> **Source information**
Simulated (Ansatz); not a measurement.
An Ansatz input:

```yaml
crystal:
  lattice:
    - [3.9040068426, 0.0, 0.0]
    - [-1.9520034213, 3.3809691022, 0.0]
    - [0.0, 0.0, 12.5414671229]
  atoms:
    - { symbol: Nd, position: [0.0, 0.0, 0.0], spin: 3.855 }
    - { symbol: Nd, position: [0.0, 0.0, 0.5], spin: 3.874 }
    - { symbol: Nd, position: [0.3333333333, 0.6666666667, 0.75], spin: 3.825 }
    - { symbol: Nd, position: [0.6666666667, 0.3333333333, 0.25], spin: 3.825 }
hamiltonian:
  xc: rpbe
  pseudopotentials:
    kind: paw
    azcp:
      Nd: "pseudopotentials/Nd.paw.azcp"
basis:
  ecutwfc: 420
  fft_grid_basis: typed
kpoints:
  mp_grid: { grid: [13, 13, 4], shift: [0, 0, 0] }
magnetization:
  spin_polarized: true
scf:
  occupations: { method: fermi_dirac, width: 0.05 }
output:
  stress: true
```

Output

> **Requirement**
Each line in the listing needs to be copied exactly.

> **Your response**
Simulated (Ansatz); not a measurement.
An Ansatz input:

```yaml
crystal:
  lattice:
    - [3.9040068426, 0.0, 0.0]
    - [-1.9520034213, 3.3809691022, 0.0]
    - [0.0, 0.0, 12.5414671229]
  atoms:
    - { symbol: Nd, position: [0.0, 0.0, 0.0], spin: 3.855 }
    - { symbol: Nd, position: [0.0, 0.0, 0.5], spin: 3.874 }
    - { symbol: Nd, position: [0.3333333333, 0.6666666667, 0.75], spin: 3.825 }
    - { symbol: Nd, position: [0.6666666667, 0.3333333333, 0.25], spin: 3.825 }
hamiltonian:
  xc: rpbe
  pseudopotentials:
    kind: paw
    azcp:
      Nd: "pseudopotentials/Nd.paw.azcp"
basis:
  ecutwfc: 420
  fft_grid_basis: typed
kpoints:
  mp_grid: { grid: [13, 13, 4], shift: [0, 0, 0] }
magnetization:
  spin_polarized: true
scf:
  occupations: { method: fermi_dirac, width: 0.05 }
output:
  stress: true
```

Output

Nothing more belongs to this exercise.